+--

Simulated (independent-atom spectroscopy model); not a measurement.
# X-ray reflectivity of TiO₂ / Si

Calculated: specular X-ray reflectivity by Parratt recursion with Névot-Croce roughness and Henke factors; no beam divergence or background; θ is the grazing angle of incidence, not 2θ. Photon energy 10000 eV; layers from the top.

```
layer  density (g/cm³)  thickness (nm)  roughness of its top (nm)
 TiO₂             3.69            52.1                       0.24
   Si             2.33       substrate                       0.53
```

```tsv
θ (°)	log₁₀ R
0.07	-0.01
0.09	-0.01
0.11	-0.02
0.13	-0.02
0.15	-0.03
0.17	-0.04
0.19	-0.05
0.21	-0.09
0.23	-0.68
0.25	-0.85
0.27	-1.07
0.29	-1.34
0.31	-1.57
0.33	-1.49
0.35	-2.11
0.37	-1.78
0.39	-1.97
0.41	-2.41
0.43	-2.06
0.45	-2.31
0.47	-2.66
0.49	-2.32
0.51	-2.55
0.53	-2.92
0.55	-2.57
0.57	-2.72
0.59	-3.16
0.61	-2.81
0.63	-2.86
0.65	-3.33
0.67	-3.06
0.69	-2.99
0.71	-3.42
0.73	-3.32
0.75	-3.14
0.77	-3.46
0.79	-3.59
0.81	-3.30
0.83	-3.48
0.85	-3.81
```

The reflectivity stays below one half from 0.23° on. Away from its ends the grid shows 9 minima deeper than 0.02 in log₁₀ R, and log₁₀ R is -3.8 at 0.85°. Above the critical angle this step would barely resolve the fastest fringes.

+--

• [Work item] The lines from the beginning of the records through the line containing "# X-ray reflectivity of TiO₂ / Si" should be reproduced exactly. Include nothing else.

• [Task answer]
Simulated (independent-atom spectroscopy model); not a measurement.
# X-ray reflectivity of TiO₂ / Si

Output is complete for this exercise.